Assignment: Set down word for word each line from the start of the listing through the line that contains "## Step 1: The system as given", both included.

= = = =

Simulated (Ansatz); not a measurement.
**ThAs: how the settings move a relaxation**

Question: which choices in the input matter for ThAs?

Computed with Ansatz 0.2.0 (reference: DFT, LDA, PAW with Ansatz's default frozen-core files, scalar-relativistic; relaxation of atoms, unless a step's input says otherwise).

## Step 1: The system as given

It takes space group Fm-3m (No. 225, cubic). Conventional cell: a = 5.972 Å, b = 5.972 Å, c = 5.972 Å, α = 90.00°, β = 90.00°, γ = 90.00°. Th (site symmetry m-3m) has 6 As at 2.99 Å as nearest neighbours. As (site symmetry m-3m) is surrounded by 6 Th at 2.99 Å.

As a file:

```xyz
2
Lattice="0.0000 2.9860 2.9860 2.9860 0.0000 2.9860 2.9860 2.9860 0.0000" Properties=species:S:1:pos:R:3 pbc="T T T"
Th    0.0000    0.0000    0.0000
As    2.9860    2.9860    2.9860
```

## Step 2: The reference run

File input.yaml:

= = = =

Exercise response:
Simulated (Ansatz); not a measurement.
**ThAs: how the settings move a relaxation**

Question: which choices in the input matter for ThAs?

Computed with Ansatz 0.2.0 (reference: DFT, LDA, PAW with Ansatz's default frozen-core files, scalar-relativistic; relaxation of atoms, unless a step's input says otherwise).

## Step 1: The system as given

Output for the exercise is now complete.